[[ Source data open ]]
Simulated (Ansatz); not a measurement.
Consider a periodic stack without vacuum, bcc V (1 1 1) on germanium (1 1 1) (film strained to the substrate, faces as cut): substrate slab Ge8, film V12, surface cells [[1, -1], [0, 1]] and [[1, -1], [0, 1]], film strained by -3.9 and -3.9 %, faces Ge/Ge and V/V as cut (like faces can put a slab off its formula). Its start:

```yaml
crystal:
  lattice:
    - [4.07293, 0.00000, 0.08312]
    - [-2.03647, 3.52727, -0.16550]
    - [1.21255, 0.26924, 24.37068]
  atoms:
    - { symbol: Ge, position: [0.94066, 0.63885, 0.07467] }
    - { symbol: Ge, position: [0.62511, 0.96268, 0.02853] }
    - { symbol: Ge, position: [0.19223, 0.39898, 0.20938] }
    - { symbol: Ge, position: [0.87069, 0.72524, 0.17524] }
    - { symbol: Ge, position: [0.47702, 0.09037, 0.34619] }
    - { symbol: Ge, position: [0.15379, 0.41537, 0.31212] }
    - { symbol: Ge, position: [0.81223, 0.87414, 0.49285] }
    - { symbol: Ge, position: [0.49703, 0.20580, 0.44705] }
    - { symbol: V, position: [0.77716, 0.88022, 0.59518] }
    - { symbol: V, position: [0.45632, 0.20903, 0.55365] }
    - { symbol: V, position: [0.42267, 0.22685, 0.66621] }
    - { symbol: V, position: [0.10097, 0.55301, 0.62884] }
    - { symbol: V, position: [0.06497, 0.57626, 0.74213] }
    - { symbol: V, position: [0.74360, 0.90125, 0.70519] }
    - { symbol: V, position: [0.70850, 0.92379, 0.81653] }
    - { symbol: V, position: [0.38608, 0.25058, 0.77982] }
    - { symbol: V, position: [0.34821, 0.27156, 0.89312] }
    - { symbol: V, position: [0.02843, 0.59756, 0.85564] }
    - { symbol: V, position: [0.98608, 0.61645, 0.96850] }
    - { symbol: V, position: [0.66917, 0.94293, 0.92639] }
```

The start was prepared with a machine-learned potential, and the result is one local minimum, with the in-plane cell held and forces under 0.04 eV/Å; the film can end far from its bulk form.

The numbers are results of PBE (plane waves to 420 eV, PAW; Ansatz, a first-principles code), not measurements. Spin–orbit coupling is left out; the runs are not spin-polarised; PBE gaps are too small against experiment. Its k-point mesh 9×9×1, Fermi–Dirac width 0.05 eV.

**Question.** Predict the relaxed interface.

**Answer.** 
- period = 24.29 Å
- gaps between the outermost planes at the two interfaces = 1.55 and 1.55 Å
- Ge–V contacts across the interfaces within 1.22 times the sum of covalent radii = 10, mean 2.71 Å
[[ Source data closed ]]

Brief:
The listing above holds a line with "the relaxed interface." and a line with "- gaps between". Print the stretch from the first through the second, exactly and alone.

Written reply:
**Question.** Predict the relaxed interface.

**Answer.** 
- period = 24.29 Å
- gaps between the outermost planes at the two interfaces = 1.55 and 1.55 Å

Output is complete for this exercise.